Input data:
####################

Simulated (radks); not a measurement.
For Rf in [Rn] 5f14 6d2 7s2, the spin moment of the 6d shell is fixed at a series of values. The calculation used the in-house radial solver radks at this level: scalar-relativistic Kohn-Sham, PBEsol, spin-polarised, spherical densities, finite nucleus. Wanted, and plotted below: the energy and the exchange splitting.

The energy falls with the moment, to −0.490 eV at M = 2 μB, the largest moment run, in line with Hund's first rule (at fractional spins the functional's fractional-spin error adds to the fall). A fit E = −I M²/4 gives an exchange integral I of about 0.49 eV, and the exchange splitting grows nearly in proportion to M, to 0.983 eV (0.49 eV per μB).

####################

Reproduce word for word only the first line of the listing above and each line after it through the line with "For Rf in [Rn]".

Simulated (radks); not a measurement.
For Rf in [Rn] 5f14 6d2 7s2, the spin moment of the 6d shell is fixed at a series of values. The calculation used the in-house radial solver radks at this level: scalar-relativistic Kohn-Sham, PBEsol, spin-polarised, spherical densities, finite nucleus. Wanted, and plotted below: the energy and the exchange splitting.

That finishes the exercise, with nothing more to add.